▸ Recorded information
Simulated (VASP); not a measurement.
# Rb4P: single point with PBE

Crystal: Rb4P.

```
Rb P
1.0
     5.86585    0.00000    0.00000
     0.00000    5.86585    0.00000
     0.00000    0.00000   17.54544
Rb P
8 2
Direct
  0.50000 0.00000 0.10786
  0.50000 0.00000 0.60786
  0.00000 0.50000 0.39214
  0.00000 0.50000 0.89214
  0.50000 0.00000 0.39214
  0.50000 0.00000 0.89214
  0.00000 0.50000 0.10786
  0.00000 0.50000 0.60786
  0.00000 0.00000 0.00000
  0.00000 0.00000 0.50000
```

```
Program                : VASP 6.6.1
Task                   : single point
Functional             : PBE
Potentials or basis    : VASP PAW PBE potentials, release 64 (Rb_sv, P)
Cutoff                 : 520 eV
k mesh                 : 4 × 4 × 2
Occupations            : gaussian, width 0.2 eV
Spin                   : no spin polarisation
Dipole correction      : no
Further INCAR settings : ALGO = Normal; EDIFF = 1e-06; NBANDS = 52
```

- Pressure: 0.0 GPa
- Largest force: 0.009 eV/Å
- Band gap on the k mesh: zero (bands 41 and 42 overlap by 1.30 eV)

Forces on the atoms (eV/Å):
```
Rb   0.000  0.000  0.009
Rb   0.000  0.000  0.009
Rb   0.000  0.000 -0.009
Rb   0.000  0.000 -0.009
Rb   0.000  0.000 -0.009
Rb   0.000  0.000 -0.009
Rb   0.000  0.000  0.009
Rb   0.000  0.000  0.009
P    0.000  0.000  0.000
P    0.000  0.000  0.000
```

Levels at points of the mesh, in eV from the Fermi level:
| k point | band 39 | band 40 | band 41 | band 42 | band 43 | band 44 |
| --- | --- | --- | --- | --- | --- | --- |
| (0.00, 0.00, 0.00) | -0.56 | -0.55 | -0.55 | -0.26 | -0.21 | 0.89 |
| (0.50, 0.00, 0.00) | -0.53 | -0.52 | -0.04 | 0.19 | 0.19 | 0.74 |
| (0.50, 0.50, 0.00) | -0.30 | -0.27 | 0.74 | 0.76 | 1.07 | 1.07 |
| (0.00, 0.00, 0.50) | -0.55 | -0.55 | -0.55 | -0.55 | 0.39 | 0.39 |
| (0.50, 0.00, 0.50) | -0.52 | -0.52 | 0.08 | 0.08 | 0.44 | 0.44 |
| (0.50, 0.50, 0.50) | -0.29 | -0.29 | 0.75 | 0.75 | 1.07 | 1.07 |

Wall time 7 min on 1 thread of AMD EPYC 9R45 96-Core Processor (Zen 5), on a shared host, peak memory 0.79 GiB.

▸ Brief
Nothing but the lines above from the one containing "Forces on the" through the one containing "0.76 | 1.07 | 1.07 |" should appear in the answer, each repeated exactly.

▸ Written answer
Forces on the atoms (eV/Å):
```
Rb   0.000  0.000  0.009
Rb   0.000  0.000  0.009
Rb   0.000  0.000 -0.009
Rb   0.000  0.000 -0.009
Rb   0.000  0.000 -0.009
Rb   0.000  0.000 -0.009
Rb   0.000  0.000  0.009
Rb   0.000  0.000  0.009
P    0.000  0.000  0.000
P    0.000  0.000  0.000
```

Levels at points of the mesh, in eV from the Fermi level:
| k point | band 39 | band 40 | band 41 | band 42 | band 43 | band 44 |
| --- | --- | --- | --- | --- | --- | --- |
| (0.00, 0.00, 0.00) | -0.56 | -0.55 | -0.55 | -0.26 | -0.21 | 0.89 |
| (0.50, 0.00, 0.00) | -0.53 | -0.52 | -0.04 | 0.19 | 0.19 | 0.74 |
| (0.50, 0.50, 0.00) | -0.30 | -0.27 | 0.74 | 0.76 | 1.07 | 1.07 |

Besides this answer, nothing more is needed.